Data supplied Block Start
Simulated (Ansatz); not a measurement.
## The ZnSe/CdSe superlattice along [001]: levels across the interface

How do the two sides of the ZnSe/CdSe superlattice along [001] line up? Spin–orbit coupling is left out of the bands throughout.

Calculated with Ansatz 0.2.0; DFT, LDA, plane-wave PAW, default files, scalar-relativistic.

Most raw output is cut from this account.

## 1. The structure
Data supplied Block End

Work request
From top to bottom, repeat the material above word for word.

Exercise answer
Simulated (Ansatz); not a measurement.
## The ZnSe/CdSe superlattice along [001]: levels across the interface

How do the two sides of the ZnSe/CdSe superlattice along [001] line up? Spin–orbit coupling is left out of the bands throughout.

Calculated with Ansatz 0.2.0; DFT, LDA, plane-wave PAW, default files, scalar-relativistic.

Most raw output is cut from this account.

## 1. The structure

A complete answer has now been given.